**Study material:**
####################
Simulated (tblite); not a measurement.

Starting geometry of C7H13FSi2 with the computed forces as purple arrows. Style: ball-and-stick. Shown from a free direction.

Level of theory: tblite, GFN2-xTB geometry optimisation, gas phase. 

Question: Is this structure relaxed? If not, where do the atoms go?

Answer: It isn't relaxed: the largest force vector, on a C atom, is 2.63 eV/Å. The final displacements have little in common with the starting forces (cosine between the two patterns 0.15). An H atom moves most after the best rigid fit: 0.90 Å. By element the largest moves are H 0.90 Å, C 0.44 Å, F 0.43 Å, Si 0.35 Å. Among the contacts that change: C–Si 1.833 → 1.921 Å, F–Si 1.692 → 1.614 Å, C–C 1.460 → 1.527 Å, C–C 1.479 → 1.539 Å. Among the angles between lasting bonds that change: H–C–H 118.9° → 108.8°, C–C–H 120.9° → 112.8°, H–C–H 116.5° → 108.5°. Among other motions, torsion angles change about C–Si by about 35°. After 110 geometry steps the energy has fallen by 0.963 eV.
####################

**Work order:** Nothing but an exact copy of the lines from the start of the entries through the line containing "Question: Is this" belongs in the response.

**Exercise response:**
Simulated (tblite); not a measurement.

Starting geometry of C7H13FSi2 with the computed forces as purple arrows. Style: ball-and-stick. Shown from a free direction.

Level of theory: tblite, GFN2-xTB geometry optimisation, gas phase. 

Question: Is this structure relaxed? If not, where do the atoms go?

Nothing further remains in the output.